>>
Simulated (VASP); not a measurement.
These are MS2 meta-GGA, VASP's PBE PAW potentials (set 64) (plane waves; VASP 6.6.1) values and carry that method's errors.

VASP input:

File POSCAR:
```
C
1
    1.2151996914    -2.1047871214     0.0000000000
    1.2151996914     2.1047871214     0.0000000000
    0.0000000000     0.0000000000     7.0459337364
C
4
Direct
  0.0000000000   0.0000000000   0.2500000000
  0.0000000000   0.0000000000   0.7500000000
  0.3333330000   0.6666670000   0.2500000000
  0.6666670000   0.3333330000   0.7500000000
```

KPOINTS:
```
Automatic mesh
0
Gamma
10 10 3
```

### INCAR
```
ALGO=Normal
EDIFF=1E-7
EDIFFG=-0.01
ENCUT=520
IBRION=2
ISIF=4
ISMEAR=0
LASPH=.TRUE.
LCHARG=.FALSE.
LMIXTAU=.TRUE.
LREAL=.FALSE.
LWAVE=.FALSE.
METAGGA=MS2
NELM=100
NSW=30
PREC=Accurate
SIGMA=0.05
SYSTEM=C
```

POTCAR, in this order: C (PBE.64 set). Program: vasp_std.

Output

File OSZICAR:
<<

### WORK ITEM
Set down the whole listing again, exactly as it was given.

### RESULT
Simulated (VASP); not a measurement.
These are MS2 meta-GGA, VASP's PBE PAW potentials (set 64) (plane waves; VASP 6.6.1) values and carry that method's errors.

VASP input:

File POSCAR:
```
C
1
    1.2151996914    -2.1047871214     0.0000000000
    1.2151996914     2.1047871214     0.0000000000
    0.0000000000     0.0000000000     7.0459337364
C
4
Direct
  0.0000000000   0.0000000000   0.2500000000
  0.0000000000   0.0000000000   0.7500000000
  0.3333330000   0.6666670000   0.2500000000
  0.6666670000   0.3333330000   0.7500000000
```

KPOINTS:
```
Automatic mesh
0
Gamma
10 10 3
```

### INCAR
```
ALGO=Normal
EDIFF=1E-7
EDIFFG=-0.01
ENCUT=520
IBRION=2
ISIF=4
ISMEAR=0
LASPH=.TRUE.
LCHARG=.FALSE.
LMIXTAU=.TRUE.
LREAL=.FALSE.
LWAVE=.FALSE.
METAGGA=MS2
NELM=100
NSW=30
PREC=Accurate
SIGMA=0.05
SYSTEM=C
```

POTCAR, in this order: C (PBE.64 set). Program: vasp_std.

Output

File OSZICAR:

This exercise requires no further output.